Assignment: Start at the first line of the material. Repeat each line exactly through the one containing "All six eigenvalues", then stop.

Data extract:
*** Begin section ***

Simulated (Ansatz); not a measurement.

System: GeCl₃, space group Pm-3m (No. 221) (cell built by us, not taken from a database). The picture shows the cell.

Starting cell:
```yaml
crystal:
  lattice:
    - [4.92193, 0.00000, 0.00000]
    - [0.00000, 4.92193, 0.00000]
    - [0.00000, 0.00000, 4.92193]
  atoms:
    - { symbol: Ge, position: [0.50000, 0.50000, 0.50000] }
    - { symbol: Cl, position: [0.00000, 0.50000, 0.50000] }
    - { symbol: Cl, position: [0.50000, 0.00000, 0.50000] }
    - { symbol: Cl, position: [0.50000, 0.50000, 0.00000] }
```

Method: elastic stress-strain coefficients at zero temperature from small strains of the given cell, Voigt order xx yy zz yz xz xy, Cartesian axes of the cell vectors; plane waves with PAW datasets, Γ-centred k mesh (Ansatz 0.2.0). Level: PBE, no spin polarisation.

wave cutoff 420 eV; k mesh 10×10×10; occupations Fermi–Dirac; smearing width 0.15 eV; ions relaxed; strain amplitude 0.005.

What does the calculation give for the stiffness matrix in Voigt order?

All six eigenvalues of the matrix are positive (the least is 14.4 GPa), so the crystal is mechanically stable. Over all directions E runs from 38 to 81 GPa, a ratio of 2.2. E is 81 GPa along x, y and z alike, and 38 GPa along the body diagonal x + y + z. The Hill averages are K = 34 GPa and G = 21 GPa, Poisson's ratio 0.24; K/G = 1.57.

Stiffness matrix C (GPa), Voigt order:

*** End section ***

Exercise response:
Simulated (Ansatz); not a measurement.

System: GeCl₃, space group Pm-3m (No. 221) (cell built by us, not taken from a database). The picture shows the cell.

Starting cell:
```yaml
crystal:
  lattice:
    - [4.92193, 0.00000, 0.00000]
    - [0.00000, 4.92193, 0.00000]
    - [0.00000, 0.00000, 4.92193]
  atoms:
    - { symbol: Ge, position: [0.50000, 0.50000, 0.50000] }
    - { symbol: Cl, position: [0.00000, 0.50000, 0.50000] }
    - { symbol: Cl, position: [0.50000, 0.00000, 0.50000] }
    - { symbol: Cl, position: [0.50000, 0.50000, 0.00000] }
```

Method: elastic stress-strain coefficients at zero temperature from small strains of the given cell, Voigt order xx yy zz yz xz xy, Cartesian axes of the cell vectors; plane waves with PAW datasets, Γ-centred k mesh (Ansatz 0.2.0). Level: PBE, no spin polarisation.

wave cutoff 420 eV; k mesh 10×10×10; occupations Fermi–Dirac; smearing width 0.15 eV; ions relaxed; strain amplitude 0.005.

What does the calculation give for the stiffness matrix in Voigt order?

All six eigenvalues of the matrix are positive (the least is 14.4 GPa), so the crystal is mechanically stable. Over all directions E runs from 38 to 81 GPa, a ratio of 2.2. E is 81 GPa along x, y and z alike, and 38 GPa along the body diagonal x + y + z. The Hill averages are K = 34 GPa and G = 21 GPa, Poisson's ratio 0.24; K/G = 1.57.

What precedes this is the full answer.